Requirement ::
Lines from the beginning of the data through the line containing "- Space group: C2 (No. 5)" are to be copied exactly, with no other line included.

Given information ::
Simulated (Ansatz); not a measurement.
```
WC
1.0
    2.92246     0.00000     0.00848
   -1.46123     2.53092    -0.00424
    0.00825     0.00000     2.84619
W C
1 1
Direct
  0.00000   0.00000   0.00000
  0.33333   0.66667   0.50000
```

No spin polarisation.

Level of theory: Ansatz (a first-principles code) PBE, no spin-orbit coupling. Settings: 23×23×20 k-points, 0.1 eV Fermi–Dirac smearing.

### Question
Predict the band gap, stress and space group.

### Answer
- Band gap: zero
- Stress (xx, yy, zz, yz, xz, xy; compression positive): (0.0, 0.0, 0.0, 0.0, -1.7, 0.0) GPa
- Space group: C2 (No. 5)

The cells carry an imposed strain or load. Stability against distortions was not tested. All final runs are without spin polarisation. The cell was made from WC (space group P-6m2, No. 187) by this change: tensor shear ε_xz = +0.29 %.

Answer area ::
Simulated (Ansatz); not a measurement.
```
WC
1.0
    2.92246     0.00000     0.00848
   -1.46123     2.53092    -0.00424
    0.00825     0.00000     2.84619
W C
1 1
Direct
  0.00000   0.00000   0.00000
  0.33333   0.66667   0.50000
```

No spin polarisation.

Level of theory: Ansatz (a first-principles code) PBE, no spin-orbit coupling. Settings: 23×23×20 k-points, 0.1 eV Fermi–Dirac smearing.

### Question
Predict the band gap, stress and space group.

### Answer
- Band gap: zero
- Stress (xx, yy, zz, yz, xz, xy; compression positive): (0.0, 0.0, 0.0, 0.0, -1.7, 0.0) GPa
- Space group: C2 (No. 5)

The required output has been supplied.